☆ ☆ ☆ ☆
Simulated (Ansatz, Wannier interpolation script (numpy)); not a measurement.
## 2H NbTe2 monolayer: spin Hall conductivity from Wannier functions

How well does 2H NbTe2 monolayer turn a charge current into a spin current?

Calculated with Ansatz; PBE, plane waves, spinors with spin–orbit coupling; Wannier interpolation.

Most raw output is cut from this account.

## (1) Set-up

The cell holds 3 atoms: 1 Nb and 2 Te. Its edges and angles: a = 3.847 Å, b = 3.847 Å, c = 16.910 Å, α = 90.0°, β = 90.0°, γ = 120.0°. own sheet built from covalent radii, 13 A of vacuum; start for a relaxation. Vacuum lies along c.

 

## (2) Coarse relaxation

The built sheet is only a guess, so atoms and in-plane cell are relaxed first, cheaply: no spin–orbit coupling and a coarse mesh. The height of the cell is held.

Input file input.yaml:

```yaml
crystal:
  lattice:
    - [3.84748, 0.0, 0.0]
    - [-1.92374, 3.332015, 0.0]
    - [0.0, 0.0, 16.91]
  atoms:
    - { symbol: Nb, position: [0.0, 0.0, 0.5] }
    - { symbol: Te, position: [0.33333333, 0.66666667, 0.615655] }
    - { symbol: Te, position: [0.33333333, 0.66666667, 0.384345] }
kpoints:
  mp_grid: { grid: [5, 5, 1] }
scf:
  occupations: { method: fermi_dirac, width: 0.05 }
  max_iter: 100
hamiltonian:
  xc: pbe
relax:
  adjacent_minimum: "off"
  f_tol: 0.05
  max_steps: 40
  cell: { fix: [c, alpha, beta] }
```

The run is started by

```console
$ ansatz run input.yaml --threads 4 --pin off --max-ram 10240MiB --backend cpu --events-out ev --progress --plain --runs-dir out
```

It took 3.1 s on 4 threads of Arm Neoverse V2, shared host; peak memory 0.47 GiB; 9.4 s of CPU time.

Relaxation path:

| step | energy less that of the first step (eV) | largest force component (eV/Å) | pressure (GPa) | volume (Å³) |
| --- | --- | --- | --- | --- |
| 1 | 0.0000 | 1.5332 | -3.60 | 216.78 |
☆ ☆ ☆ ☆

→ **WORK ORDER**: Only the lines from the start of the data to the line holding "## (2) Coarse relaxation" are wanted; return them exactly, both ends included.

→ **RESPONSE**:
Simulated (Ansatz, Wannier interpolation script (numpy)); not a measurement.
## 2H NbTe2 monolayer: spin Hall conductivity from Wannier functions

How well does 2H NbTe2 monolayer turn a charge current into a spin current?

Calculated with Ansatz; PBE, plane waves, spinors with spin–orbit coupling; Wannier interpolation.

Most raw output is cut from this account.

## (1) Set-up

The cell holds 3 atoms: 1 Nb and 2 Te. Its edges and angles: a = 3.847 Å, b = 3.847 Å, c = 16.910 Å, α = 90.0°, β = 90.0°, γ = 120.0°. own sheet built from covalent radii, 13 A of vacuum; start for a relaxation. Vacuum lies along c.

 

## (2) Coarse relaxation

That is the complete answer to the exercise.